* **Listed entries**:
########################################

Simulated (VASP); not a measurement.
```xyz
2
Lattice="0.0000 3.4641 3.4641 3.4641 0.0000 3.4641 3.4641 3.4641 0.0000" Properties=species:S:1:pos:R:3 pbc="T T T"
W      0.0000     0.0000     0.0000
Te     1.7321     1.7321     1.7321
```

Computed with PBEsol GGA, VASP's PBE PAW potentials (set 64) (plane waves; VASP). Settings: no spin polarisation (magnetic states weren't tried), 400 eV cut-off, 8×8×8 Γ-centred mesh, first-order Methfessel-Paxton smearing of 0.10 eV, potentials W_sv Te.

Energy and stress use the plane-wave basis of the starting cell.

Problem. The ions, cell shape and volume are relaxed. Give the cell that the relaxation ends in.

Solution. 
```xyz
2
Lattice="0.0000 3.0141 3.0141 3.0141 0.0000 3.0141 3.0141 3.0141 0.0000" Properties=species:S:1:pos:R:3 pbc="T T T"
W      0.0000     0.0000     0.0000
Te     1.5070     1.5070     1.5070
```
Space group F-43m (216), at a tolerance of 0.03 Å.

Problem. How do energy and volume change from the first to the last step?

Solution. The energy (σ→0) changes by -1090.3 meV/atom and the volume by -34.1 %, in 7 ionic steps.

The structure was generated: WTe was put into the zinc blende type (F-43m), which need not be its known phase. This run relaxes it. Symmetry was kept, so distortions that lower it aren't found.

########################################

* **Brief**: Write out all of the records exactly as they stand above.

* **Answer space**:
Simulated (VASP); not a measurement.
```xyz
2
Lattice="0.0000 3.4641 3.4641 3.4641 0.0000 3.4641 3.4641 3.4641 0.0000" Properties=species:S:1:pos:R:3 pbc="T T T"
W      0.0000     0.0000     0.0000
Te     1.7321     1.7321     1.7321
```

Computed with PBEsol GGA, VASP's PBE PAW potentials (set 64) (plane waves; VASP). Settings: no spin polarisation (magnetic states weren't tried), 400 eV cut-off, 8×8×8 Γ-centred mesh, first-order Methfessel-Paxton smearing of 0.10 eV, potentials W_sv Te.

Energy and stress use the plane-wave basis of the starting cell.

Problem. The ions, cell shape and volume are relaxed. Give the cell that the relaxation ends in.

Solution. 
```xyz
2
Lattice="0.0000 3.0141 3.0141 3.0141 0.0000 3.0141 3.0141 3.0141 0.0000" Properties=species:S:1:pos:R:3 pbc="T T T"
W      0.0000     0.0000     0.0000
Te     1.5070     1.5070     1.5070
```
Space group F-43m (216), at a tolerance of 0.03 Å.

Problem. How do energy and volume change from the first to the last step?

Solution. The energy (σ→0) changes by -1090.3 meV/atom and the volume by -34.1 %, in 7 ionic steps.

The structure was generated: WTe was put into the zinc blende type (F-43m), which need not be its known phase. This run relaxes it. Symmetry was kept, so distortions that lower it aren't found.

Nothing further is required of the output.